== Segment start ==
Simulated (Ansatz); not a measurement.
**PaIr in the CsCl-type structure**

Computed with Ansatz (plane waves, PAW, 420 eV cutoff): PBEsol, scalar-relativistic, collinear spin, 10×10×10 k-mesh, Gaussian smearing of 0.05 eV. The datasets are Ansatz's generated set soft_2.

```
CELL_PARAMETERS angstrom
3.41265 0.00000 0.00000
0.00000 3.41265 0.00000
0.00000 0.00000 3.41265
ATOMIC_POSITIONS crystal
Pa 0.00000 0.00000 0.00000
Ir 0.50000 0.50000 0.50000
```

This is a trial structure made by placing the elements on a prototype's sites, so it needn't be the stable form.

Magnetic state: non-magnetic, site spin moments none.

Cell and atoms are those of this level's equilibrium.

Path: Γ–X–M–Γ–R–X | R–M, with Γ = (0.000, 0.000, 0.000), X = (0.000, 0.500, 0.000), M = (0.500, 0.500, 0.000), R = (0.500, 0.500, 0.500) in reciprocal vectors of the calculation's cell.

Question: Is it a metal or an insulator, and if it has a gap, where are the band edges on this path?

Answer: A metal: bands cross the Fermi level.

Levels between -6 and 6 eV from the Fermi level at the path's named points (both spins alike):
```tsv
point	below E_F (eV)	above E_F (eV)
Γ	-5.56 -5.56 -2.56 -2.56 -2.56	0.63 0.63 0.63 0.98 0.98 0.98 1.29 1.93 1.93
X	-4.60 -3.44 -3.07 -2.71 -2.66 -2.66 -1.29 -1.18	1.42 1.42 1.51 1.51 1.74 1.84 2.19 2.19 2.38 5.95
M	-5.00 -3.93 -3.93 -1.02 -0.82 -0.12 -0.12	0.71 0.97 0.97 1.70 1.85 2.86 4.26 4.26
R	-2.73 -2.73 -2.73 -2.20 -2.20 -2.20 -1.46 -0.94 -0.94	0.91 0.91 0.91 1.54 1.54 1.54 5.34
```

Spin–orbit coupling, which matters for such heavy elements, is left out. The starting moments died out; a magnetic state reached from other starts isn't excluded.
== Segment end ==

● **Requirement**
An exact transcription of the lines from the start of the listing through the line bearing "Answer: A metal: bands cross the Fermi level." is the whole answer.

● **Exercise response**
Simulated (Ansatz); not a measurement.
**PaIr in the CsCl-type structure**

Computed with Ansatz (plane waves, PAW, 420 eV cutoff): PBEsol, scalar-relativistic, collinear spin, 10×10×10 k-mesh, Gaussian smearing of 0.05 eV. The datasets are Ansatz's generated set soft_2.

```
CELL_PARAMETERS angstrom
3.41265 0.00000 0.00000
0.00000 3.41265 0.00000
0.00000 0.00000 3.41265
ATOMIC_POSITIONS crystal
Pa 0.00000 0.00000 0.00000
Ir 0.50000 0.50000 0.50000
```

This is a trial structure made by placing the elements on a prototype's sites, so it needn't be the stable form.

Magnetic state: non-magnetic, site spin moments none.

Cell and atoms are those of this level's equilibrium.

Path: Γ–X–M–Γ–R–X | R–M, with Γ = (0.000, 0.000, 0.000), X = (0.000, 0.500, 0.000), M = (0.500, 0.500, 0.000), R = (0.500, 0.500, 0.500) in reciprocal vectors of the calculation's cell.

Question: Is it a metal or an insulator, and if it has a gap, where are the band edges on this path?

Answer: A metal: bands cross the Fermi level.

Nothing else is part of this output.